==== GIVEN RECORDS

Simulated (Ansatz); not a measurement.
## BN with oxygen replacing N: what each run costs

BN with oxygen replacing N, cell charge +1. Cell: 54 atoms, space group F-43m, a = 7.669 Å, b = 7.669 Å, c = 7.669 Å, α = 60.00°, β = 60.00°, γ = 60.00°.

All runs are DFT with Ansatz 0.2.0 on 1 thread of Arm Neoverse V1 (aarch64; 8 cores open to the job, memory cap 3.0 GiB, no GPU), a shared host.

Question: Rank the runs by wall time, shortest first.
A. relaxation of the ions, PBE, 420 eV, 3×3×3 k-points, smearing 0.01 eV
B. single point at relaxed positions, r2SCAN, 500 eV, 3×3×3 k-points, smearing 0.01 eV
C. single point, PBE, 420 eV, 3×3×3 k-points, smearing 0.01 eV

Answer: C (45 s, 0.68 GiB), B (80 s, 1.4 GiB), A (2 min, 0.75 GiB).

========

§ **REQUIREMENT**
Starting at the first line of the data above, retype each line exactly until you reach the line containing "C. single point, PBE, 420", and include that line too.

§ **YOUR RESPONSE**
Simulated (Ansatz); not a measurement.
## BN with oxygen replacing N: what each run costs

BN with oxygen replacing N, cell charge +1. Cell: 54 atoms, space group F-43m, a = 7.669 Å, b = 7.669 Å, c = 7.669 Å, α = 60.00°, β = 60.00°, γ = 60.00°.

All runs are DFT with Ansatz 0.2.0 on 1 thread of Arm Neoverse V1 (aarch64; 8 cores open to the job, memory cap 3.0 GiB, no GPU), a shared host.

Question: Rank the runs by wall time, shortest first.
A. relaxation of the ions, PBE, 420 eV, 3×3×3 k-points, smearing 0.01 eV
B. single point at relaxed positions, r2SCAN, 500 eV, 3×3×3 k-points, smearing 0.01 eV
C. single point, PBE, 420 eV, 3×3×3 k-points, smearing 0.01 eV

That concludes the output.